___ Exercise data

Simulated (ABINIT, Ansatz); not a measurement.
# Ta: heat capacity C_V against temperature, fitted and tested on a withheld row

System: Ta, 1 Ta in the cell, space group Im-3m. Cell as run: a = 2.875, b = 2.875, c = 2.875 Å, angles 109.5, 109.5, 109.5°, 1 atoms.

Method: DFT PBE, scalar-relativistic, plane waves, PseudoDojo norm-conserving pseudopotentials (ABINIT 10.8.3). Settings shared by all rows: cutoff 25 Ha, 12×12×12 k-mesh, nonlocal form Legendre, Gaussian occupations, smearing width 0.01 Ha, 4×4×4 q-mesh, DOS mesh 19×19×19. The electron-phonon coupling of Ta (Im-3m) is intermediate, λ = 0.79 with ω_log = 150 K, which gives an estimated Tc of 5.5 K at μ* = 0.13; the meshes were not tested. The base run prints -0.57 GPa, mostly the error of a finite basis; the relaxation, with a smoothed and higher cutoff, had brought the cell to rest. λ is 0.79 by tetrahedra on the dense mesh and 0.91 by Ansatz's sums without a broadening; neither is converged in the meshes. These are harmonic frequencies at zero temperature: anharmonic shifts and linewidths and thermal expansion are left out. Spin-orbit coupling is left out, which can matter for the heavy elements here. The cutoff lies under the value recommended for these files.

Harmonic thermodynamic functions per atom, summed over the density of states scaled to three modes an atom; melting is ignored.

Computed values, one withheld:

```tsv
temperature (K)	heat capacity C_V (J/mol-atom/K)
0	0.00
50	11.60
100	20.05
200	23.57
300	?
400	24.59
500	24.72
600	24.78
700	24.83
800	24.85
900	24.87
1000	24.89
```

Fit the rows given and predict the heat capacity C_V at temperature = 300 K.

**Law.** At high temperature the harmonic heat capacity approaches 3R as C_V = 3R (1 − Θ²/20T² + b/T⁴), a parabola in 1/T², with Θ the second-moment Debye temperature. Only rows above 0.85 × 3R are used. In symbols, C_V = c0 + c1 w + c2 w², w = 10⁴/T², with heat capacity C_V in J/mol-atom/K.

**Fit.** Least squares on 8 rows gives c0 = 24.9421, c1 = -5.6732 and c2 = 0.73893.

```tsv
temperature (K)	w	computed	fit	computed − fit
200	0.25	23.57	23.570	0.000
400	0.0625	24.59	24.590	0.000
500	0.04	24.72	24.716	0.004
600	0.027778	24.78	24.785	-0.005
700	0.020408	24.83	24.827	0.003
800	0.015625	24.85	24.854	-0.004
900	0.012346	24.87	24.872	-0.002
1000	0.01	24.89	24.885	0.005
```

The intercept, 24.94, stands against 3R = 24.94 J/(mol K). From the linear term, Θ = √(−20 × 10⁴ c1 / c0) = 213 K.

______

▶ [Assigned task] Return, exactly, the lines from the first line of the records above to the line containing "System: Ta, 1", both included.

▶ [Answer area]
Simulated (ABINIT, Ansatz); not a measurement.
# Ta: heat capacity C_V against temperature, fitted and tested on a withheld row

System: Ta, 1 Ta in the cell, space group Im-3m. Cell as run: a = 2.875, b = 2.875, c = 2.875 Å, angles 109.5, 109.5, 109.5°, 1 atoms.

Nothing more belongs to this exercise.